§ Given records
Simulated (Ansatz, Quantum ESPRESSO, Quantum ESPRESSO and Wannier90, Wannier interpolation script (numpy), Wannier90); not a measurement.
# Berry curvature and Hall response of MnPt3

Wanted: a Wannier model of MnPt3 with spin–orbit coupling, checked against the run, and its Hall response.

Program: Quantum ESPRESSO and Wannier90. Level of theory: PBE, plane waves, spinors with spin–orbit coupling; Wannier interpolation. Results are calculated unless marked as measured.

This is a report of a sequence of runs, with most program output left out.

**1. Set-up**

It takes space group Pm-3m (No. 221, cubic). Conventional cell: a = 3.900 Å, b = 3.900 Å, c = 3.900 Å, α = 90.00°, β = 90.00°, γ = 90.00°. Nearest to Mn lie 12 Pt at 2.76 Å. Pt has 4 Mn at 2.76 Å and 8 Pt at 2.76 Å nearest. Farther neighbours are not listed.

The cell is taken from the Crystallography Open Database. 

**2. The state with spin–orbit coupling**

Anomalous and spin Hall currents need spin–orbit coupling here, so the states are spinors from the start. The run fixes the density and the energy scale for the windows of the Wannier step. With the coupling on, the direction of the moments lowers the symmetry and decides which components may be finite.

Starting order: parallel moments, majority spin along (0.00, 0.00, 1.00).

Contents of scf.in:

§ Activity
Please output exactly the lines between the one holding "with spin–orbit coupling**" and the one holding "Starting order: parallel" in the records above, inclusive, and nothing more.

§ Exercise response
**2. The state with spin–orbit coupling**

Anomalous and spin Hall currents need spin–orbit coupling here, so the states are spinors from the start. The run fixes the density and the energy scale for the windows of the Wannier step. With the coupling on, the direction of the moments lowers the symmetry and decides which components may be finite.

Starting order: parallel moments, majority spin along (0.00, 0.00, 1.00).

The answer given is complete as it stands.